§ Requirement:
Copy every entry. Do not alter a single word.

━━ Dataset content ━━
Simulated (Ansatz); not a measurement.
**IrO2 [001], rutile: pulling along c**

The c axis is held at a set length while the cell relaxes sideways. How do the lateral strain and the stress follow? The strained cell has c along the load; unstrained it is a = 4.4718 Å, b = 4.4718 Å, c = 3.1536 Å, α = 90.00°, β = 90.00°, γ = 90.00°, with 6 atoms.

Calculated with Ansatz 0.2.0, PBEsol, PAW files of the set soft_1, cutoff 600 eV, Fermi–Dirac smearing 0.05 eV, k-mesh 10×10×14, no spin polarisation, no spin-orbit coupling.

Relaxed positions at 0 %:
━━━

§ Expected answer:
Simulated (Ansatz); not a measurement.
**IrO2 [001], rutile: pulling along c**

The c axis is held at a set length while the cell relaxes sideways. How do the lateral strain and the stress follow? The strained cell has c along the load; unstrained it is a = 4.4718 Å, b = 4.4718 Å, c = 3.1536 Å, α = 90.00°, β = 90.00°, γ = 90.00°, with 6 atoms.

Calculated with Ansatz 0.2.0, PBEsol, PAW files of the set soft_1, cutoff 600 eV, Fermi–Dirac smearing 0.05 eV, k-mesh 10×10×14, no spin polarisation, no spin-orbit coupling.

Relaxed positions at 0 %:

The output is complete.